- Assigned task -
Repeat exactly the lines of the listing below, please, starting with the first and ending with the line containing "width 0.05 eV"; leave out the rest.

########
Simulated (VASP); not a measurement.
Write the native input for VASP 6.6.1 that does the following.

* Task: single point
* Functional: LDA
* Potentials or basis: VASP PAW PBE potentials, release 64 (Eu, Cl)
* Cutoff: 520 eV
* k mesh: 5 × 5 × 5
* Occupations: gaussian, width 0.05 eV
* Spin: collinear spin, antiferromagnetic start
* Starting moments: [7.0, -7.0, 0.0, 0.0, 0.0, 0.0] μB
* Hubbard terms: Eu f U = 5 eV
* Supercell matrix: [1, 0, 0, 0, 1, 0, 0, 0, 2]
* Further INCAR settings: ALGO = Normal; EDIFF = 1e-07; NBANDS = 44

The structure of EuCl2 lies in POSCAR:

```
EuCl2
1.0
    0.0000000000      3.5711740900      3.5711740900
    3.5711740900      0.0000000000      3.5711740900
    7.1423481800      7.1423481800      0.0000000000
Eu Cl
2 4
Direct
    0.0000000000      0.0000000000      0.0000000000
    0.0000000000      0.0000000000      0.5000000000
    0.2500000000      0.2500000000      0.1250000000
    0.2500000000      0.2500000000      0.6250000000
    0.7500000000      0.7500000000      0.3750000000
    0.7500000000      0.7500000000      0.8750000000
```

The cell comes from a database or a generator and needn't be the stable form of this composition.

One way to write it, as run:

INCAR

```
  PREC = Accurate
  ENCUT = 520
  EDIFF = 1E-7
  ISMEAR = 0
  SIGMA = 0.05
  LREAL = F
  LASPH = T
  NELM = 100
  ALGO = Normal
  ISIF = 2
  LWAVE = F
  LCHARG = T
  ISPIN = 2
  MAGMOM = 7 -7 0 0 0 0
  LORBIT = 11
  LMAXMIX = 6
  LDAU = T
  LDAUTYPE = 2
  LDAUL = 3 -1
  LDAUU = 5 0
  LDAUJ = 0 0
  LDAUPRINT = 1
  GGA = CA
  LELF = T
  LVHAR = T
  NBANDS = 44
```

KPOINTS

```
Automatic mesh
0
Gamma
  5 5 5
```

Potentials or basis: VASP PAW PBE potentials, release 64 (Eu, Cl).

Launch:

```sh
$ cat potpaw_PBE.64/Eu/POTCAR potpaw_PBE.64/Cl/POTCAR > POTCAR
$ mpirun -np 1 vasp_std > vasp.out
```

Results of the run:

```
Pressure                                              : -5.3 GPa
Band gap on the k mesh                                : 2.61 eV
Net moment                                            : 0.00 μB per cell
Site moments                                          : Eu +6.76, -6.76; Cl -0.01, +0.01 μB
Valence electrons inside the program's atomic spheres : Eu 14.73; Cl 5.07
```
########

- Worked solution -
Simulated (VASP); not a measurement.
Write the native input for VASP 6.6.1 that does the following.

* Task: single point
* Functional: LDA
* Potentials or basis: VASP PAW PBE potentials, release 64 (Eu, Cl)
* Cutoff: 520 eV
* k mesh: 5 × 5 × 5
* Occupations: gaussian, width 0.05 eV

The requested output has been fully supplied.